_ACTIVITY_
Write out the entries again. Match each one exactly.

_EXERCISE DATA_
+===+

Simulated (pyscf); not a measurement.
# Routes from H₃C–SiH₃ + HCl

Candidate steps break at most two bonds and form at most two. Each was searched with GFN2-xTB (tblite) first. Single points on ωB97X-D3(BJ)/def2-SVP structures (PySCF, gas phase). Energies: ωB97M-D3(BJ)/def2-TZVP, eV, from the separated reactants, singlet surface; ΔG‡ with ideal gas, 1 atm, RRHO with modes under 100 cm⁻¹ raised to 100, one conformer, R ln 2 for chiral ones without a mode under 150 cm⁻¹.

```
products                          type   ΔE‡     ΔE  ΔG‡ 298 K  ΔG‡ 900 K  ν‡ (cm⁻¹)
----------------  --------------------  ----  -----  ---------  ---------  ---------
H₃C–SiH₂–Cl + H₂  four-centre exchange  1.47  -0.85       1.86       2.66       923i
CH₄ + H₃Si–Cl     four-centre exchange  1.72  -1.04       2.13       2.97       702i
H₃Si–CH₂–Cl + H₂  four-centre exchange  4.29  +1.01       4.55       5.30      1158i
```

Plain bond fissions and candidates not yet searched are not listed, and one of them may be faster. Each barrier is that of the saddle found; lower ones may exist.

+===+

_EXERCISE RESPONSE_
Simulated (pyscf); not a measurement.
# Routes from H₃C–SiH₃ + HCl

Candidate steps break at most two bonds and form at most two. Each was searched with GFN2-xTB (tblite) first. Single points on ωB97X-D3(BJ)/def2-SVP structures (PySCF, gas phase). Energies: ωB97M-D3(BJ)/def2-TZVP, eV, from the separated reactants, singlet surface; ΔG‡ with ideal gas, 1 atm, RRHO with modes under 100 cm⁻¹ raised to 100, one conformer, R ln 2 for chiral ones without a mode under 150 cm⁻¹.

```
products                          type   ΔE‡     ΔE  ΔG‡ 298 K  ΔG‡ 900 K  ν‡ (cm⁻¹)
----------------  --------------------  ----  -----  ---------  ---------  ---------
H₃C–SiH₂–Cl + H₂  four-centre exchange  1.47  -0.85       1.86       2.66       923i
CH₄ + H₃Si–Cl     four-centre exchange  1.72  -1.04       2.13       2.97       702i
H₃Si–CH₂–Cl + H₂  four-centre exchange  4.29  +1.01       4.55       5.30      1158i
```

Plain bond fissions and candidates not yet searched are not listed, and one of them may be faster. Each barrier is that of the saddle found; lower ones may exist.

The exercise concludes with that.